• [WORK INSTRUCTION]:
Repeat the entries shown below with every word and mark intact.

• [DATA EXTRACT]:
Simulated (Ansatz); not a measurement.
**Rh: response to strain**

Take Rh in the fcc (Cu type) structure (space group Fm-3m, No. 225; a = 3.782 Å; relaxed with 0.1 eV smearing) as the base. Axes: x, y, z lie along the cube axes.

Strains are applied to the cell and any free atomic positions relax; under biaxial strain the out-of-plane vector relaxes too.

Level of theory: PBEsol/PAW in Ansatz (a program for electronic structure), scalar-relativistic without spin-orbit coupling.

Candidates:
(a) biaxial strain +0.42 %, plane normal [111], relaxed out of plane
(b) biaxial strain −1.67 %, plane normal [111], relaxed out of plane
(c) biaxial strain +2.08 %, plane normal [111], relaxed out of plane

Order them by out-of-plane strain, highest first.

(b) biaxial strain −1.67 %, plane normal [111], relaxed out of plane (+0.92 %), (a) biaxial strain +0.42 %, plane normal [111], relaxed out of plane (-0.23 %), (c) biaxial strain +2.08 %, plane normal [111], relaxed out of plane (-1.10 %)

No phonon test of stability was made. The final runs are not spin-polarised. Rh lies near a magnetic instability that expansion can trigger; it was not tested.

• [WRITTEN REPLY]:
Simulated (Ansatz); not a measurement.
**Rh: response to strain**

Take Rh in the fcc (Cu type) structure (space group Fm-3m, No. 225; a = 3.782 Å; relaxed with 0.1 eV smearing) as the base. Axes: x, y, z lie along the cube axes.

Strains are applied to the cell and any free atomic positions relax; under biaxial strain the out-of-plane vector relaxes too.

Level of theory: PBEsol/PAW in Ansatz (a program for electronic structure), scalar-relativistic without spin-orbit coupling.

Candidates:
(a) biaxial strain +0.42 %, plane normal [111], relaxed out of plane
(b) biaxial strain −1.67 %, plane normal [111], relaxed out of plane
(c) biaxial strain +2.08 %, plane normal [111], relaxed out of plane

Order them by out-of-plane strain, highest first.

(b) biaxial strain −1.67 %, plane normal [111], relaxed out of plane (+0.92 %), (a) biaxial strain +0.42 %, plane normal [111], relaxed out of plane (-0.23 %), (c) biaxial strain +2.08 %, plane normal [111], relaxed out of plane (-1.10 %)

No phonon test of stability was made. The final runs are not spin-polarised. Rh lies near a magnetic instability that expansion can trigger; it was not tested.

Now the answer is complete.